REQUIREMENT: Write out again only the lines that run from the start of the entries to the line containing "It took 5.8", both included.

MATERIAL PROVIDED:
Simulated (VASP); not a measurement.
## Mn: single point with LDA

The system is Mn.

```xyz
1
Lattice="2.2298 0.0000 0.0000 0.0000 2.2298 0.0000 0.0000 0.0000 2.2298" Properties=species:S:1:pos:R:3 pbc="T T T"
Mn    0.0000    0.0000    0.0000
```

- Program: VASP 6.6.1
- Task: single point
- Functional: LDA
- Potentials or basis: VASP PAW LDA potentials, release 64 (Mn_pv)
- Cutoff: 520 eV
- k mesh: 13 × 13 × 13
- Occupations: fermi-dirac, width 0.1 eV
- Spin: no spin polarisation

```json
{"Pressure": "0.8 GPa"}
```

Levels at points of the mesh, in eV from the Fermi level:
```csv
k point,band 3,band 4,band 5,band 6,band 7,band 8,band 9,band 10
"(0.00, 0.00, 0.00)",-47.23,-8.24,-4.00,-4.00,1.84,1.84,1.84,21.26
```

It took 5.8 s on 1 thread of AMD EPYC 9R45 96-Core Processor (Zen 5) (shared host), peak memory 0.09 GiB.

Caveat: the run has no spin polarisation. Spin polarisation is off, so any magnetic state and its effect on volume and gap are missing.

WRITTEN ANSWER:
Simulated (VASP); not a measurement.
## Mn: single point with LDA

The system is Mn.

```xyz
1
Lattice="2.2298 0.0000 0.0000 0.0000 2.2298 0.0000 0.0000 0.0000 2.2298" Properties=species:S:1:pos:R:3 pbc="T T T"
Mn    0.0000    0.0000    0.0000
```

- Program: VASP 6.6.1
- Task: single point
- Functional: LDA
- Potentials or basis: VASP PAW LDA potentials, release 64 (Mn_pv)
- Cutoff: 520 eV
- k mesh: 13 × 13 × 13
- Occupations: fermi-dirac, width 0.1 eV
- Spin: no spin polarisation

```json
{"Pressure": "0.8 GPa"}
```

Levels at points of the mesh, in eV from the Fermi level:
```csv
k point,band 3,band 4,band 5,band 6,band 7,band 8,band 9,band 10
"(0.00, 0.00, 0.00)",-47.23,-8.24,-4.00,-4.00,1.84,1.84,1.84,21.26
```

It took 5.8 s on 1 thread of AMD EPYC 9R45 96-Core Processor (Zen 5) (shared host), peak memory 0.09 GiB.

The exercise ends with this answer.